Write the data below out again, with each line matching the original.

» **Material shown**
============

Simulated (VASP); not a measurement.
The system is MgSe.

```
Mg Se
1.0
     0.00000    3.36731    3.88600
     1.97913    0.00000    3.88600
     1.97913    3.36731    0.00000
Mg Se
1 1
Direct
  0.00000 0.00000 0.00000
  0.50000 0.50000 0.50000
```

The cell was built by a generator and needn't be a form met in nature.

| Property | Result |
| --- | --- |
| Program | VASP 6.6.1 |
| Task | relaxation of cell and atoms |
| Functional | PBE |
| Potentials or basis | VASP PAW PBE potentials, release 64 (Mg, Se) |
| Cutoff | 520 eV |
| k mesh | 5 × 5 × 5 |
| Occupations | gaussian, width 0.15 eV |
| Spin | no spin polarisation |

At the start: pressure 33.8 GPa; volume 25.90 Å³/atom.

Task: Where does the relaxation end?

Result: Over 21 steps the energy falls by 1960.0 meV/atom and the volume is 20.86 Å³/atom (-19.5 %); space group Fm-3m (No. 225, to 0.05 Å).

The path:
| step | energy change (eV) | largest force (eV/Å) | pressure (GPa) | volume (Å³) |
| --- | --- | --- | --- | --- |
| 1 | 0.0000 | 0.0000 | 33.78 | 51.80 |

============

» **Written answer**
Simulated (VASP); not a measurement.
The system is MgSe.

```
Mg Se
1.0
     0.00000    3.36731    3.88600
     1.97913    0.00000    3.88600
     1.97913    3.36731    0.00000
Mg Se
1 1
Direct
  0.00000 0.00000 0.00000
  0.50000 0.50000 0.50000
```

The cell was built by a generator and needn't be a form met in nature.

| Property | Result |
| --- | --- |
| Program | VASP 6.6.1 |
| Task | relaxation of cell and atoms |
| Functional | PBE |
| Potentials or basis | VASP PAW PBE potentials, release 64 (Mg, Se) |
| Cutoff | 520 eV |
| k mesh | 5 × 5 × 5 |
| Occupations | gaussian, width 0.15 eV |
| Spin | no spin polarisation |

At the start: pressure 33.8 GPa; volume 25.90 Å³/atom.

Task: Where does the relaxation end?

Result: Over 21 steps the energy falls by 1960.0 meV/atom and the volume is 20.86 Å³/atom (-19.5 %); space group Fm-3m (No. 225, to 0.05 Å).

The path:
| step | energy change (eV) | largest force (eV/Å) | pressure (GPa) | volume (Å³) |
| --- | --- | --- | --- | --- |
| 1 | 0.0000 | 0.0000 | 33.78 | 51.80 |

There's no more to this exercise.